■ **Data extracts**:
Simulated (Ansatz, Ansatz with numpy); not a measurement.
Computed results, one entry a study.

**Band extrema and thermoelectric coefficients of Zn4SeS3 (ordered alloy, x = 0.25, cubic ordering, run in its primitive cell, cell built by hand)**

■ **Assigned task**: Restate the records above in full, keeping each line exactly as it stands.

■ **Answer space**:
Simulated (Ansatz, Ansatz with numpy); not a measurement.
Computed results, one entry a study.

**Band extrema and thermoelectric coefficients of Zn4SeS3 (ordered alloy, x = 0.25, cubic ordering, run in its primitive cell, cell built by hand)**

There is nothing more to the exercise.